The answer must be the data, repeated exactly.

⁂

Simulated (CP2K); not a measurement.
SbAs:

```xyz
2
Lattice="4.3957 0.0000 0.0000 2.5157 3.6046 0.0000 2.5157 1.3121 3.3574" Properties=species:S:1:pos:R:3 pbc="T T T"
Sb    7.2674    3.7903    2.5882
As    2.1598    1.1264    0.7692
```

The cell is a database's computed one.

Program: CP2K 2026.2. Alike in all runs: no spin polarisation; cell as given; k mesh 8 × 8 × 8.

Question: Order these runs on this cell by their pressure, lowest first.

⁂

◆ **Exercise answer**
Simulated (CP2K); not a measurement.
SbAs:

```xyz
2
Lattice="4.3957 0.0000 0.0000 2.5157 3.6046 0.0000 2.5157 1.3121 3.3574" Properties=species:S:1:pos:R:3 pbc="T T T"
Sb    7.2674    3.7903    2.5882
As    2.1598    1.1264    0.7692
```

The cell is a database's computed one.

Program: CP2K 2026.2. Alike in all runs: no spin polarisation; cell as given; k mesh 8 × 8 × 8.

Question: Order these runs on this cell by their pressure, lowest first.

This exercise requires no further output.